- DATA SUPPLIED:
------------------------------------------------
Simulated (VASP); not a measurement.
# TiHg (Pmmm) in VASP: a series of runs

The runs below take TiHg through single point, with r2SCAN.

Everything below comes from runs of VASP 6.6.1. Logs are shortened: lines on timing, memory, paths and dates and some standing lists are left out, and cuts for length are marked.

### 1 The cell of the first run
------------------------------------------------

- WORK TASK: The complete listing, from first line to last, should be copied verbatim.

- RESPONSE:
Simulated (VASP); not a measurement.
# TiHg (Pmmm) in VASP: a series of runs

The runs below take TiHg through single point, with r2SCAN.

Everything below comes from runs of VASP 6.6.1. Logs are shortened: lines on timing, memory, paths and dates and some standing lists are left out, and cuts for length are marked.

### 1 The cell of the first run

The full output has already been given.